Work order:
For the entries below, print exactly the lines between the line holding "AuH3O2 has 6" and the line holding "## Step 2: Energy and forces at GFN2-xTB", inclusive, and nothing else.

○ ○ ○ ○ ○

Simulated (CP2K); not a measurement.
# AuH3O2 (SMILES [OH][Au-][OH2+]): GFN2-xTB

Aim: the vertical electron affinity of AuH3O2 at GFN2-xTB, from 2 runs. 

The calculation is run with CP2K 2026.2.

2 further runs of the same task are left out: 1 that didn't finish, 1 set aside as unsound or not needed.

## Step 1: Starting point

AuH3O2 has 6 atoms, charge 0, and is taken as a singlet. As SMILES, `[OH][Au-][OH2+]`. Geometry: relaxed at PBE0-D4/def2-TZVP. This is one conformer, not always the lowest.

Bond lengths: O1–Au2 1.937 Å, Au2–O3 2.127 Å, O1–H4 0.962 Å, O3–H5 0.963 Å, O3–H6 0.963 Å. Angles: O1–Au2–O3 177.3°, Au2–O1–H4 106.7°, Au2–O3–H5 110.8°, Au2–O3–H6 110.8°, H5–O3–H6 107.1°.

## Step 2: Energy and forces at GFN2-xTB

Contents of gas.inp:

○ ○ ○ ○ ○

Worked solution:
AuH3O2 has 6 atoms, charge 0, and is taken as a singlet. As SMILES, `[OH][Au-][OH2+]`. Geometry: relaxed at PBE0-D4/def2-TZVP. This is one conformer, not always the lowest.

Bond lengths: O1–Au2 1.937 Å, Au2–O3 2.127 Å, O1–H4 0.962 Å, O3–H5 0.963 Å, O3–H6 0.963 Å. Angles: O1–Au2–O3 177.3°, Au2–O1–H4 106.7°, Au2–O3–H5 110.8°, Au2–O3–H6 110.8°, H5–O3–H6 107.1°.

## Step 2: Energy and forces at GFN2-xTB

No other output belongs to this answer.